### [Exercise]
Set down, exactly as written, every line from the top of the records below to the line containing "- Spin: not polarised", both ends included, and no others.

### [Material provided]
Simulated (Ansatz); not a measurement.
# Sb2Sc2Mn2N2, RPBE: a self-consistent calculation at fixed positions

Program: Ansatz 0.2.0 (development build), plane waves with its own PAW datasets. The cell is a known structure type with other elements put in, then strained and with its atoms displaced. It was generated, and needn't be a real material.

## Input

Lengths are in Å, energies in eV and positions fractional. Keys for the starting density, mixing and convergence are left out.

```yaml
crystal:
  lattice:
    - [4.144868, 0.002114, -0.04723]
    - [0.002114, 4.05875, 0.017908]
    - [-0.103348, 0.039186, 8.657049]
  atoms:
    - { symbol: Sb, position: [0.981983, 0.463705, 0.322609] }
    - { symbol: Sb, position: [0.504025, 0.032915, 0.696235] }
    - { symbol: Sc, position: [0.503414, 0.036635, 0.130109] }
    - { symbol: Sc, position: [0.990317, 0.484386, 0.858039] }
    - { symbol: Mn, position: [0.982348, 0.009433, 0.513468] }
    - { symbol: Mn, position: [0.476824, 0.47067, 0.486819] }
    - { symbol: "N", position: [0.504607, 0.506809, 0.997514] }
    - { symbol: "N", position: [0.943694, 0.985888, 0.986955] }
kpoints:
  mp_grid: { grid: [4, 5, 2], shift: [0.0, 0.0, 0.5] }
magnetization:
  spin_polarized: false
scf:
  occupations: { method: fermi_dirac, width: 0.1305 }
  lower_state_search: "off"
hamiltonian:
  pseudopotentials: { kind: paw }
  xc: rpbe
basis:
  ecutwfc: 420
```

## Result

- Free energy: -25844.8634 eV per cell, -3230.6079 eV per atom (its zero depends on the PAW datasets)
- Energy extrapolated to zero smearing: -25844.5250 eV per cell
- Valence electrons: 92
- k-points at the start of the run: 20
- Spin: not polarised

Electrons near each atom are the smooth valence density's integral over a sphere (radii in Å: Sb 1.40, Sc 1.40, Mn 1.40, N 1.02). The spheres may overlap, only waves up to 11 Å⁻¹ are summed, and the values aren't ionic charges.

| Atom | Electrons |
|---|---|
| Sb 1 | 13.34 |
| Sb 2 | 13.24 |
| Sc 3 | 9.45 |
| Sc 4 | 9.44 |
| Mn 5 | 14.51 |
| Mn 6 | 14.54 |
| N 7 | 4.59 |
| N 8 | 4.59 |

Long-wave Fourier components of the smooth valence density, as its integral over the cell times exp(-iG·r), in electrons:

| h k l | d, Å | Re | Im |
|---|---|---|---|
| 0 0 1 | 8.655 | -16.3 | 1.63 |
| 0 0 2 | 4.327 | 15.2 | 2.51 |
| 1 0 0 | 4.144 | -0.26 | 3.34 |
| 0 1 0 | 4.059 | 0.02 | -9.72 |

### [Exercise solution]
Simulated (Ansatz); not a measurement.
# Sb2Sc2Mn2N2, RPBE: a self-consistent calculation at fixed positions

Program: Ansatz 0.2.0 (development build), plane waves with its own PAW datasets. The cell is a known structure type with other elements put in, then strained and with its atoms displaced. It was generated, and needn't be a real material.

## Input

Lengths are in Å, energies in eV and positions fractional. Keys for the starting density, mixing and convergence are left out.

```yaml
crystal:
  lattice:
    - [4.144868, 0.002114, -0.04723]
    - [0.002114, 4.05875, 0.017908]
    - [-0.103348, 0.039186, 8.657049]
  atoms:
    - { symbol: Sb, position: [0.981983, 0.463705, 0.322609] }
    - { symbol: Sb, position: [0.504025, 0.032915, 0.696235] }
    - { symbol: Sc, position: [0.503414, 0.036635, 0.130109] }
    - { symbol: Sc, position: [0.990317, 0.484386, 0.858039] }
    - { symbol: Mn, position: [0.982348, 0.009433, 0.513468] }
    - { symbol: Mn, position: [0.476824, 0.47067, 0.486819] }
    - { symbol: "N", position: [0.504607, 0.506809, 0.997514] }
    - { symbol: "N", position: [0.943694, 0.985888, 0.986955] }
kpoints:
  mp_grid: { grid: [4, 5, 2], shift: [0.0, 0.0, 0.5] }
magnetization:
  spin_polarized: false
scf:
  occupations: { method: fermi_dirac, width: 0.1305 }
  lower_state_search: "off"
hamiltonian:
  pseudopotentials: { kind: paw }
  xc: rpbe
basis:
  ecutwfc: 420
```

## Result

- Free energy: -25844.8634 eV per cell, -3230.6079 eV per atom (its zero depends on the PAW datasets)
- Energy extrapolated to zero smearing: -25844.5250 eV per cell
- Valence electrons: 92
- k-points at the start of the run: 20
- Spin: not polarised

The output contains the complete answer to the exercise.